● ● ●

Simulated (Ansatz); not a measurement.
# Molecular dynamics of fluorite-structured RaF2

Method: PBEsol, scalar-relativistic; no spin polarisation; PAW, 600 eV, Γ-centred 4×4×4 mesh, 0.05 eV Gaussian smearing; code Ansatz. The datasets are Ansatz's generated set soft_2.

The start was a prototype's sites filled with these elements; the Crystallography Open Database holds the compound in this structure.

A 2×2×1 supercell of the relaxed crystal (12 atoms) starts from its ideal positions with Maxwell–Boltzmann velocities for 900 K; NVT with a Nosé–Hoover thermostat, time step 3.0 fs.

● ● ●

• [Brief]
Working from the data above, extract solely the lines from the one containing "Method: PBEsol, scalar-relativistic;" through the one containing "The start was", exactly as they appear, both included.

• [Your solution]
Method: PBEsol, scalar-relativistic; no spin polarisation; PAW, 600 eV, Γ-centred 4×4×4 mesh, 0.05 eV Gaussian smearing; code Ansatz. The datasets are Ansatz's generated set soft_2.

The start was a prototype's sites filled with these elements; the Crystallography Open Database holds the compound in this structure.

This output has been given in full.